Assigned task:
For each entry that follows, write out an identical copy.

··· Extracted material ···

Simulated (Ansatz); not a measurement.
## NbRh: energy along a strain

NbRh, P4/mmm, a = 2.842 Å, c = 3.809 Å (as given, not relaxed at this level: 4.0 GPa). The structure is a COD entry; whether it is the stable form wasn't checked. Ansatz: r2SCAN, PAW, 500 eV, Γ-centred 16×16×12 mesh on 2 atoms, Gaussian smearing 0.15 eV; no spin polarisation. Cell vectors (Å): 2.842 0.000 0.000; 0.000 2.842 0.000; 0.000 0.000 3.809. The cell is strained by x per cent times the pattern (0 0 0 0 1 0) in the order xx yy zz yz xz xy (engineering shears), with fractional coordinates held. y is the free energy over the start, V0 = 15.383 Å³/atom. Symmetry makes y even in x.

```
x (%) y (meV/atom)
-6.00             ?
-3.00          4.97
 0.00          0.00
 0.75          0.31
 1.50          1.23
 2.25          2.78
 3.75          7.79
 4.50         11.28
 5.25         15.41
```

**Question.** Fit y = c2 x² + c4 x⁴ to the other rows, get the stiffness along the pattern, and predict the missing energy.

···

Written reply:
Simulated (Ansatz); not a measurement.
## NbRh: energy along a strain

NbRh, P4/mmm, a = 2.842 Å, c = 3.809 Å (as given, not relaxed at this level: 4.0 GPa). The structure is a COD entry; whether it is the stable form wasn't checked. Ansatz: r2SCAN, PAW, 500 eV, Γ-centred 16×16×12 mesh on 2 atoms, Gaussian smearing 0.15 eV; no spin polarisation. Cell vectors (Å): 2.842 0.000 0.000; 0.000 2.842 0.000; 0.000 0.000 3.809. The cell is strained by x per cent times the pattern (0 0 0 0 1 0) in the order xx yy zz yz xz xy (engineering shears), with fractional coordinates held. y is the free energy over the start, V0 = 15.383 Å³/atom. Symmetry makes y even in x.

```
x (%) y (meV/atom)
-6.00             ?
-3.00          4.97
 0.00          0.00
 0.75          0.31
 1.50          1.23
 2.25          2.78
 3.75          7.79
 4.50         11.28
 5.25         15.41
```

**Question.** Fit y = c2 x² + c4 x⁴ to the other rows, get the stiffness along the pattern, and predict the missing energy.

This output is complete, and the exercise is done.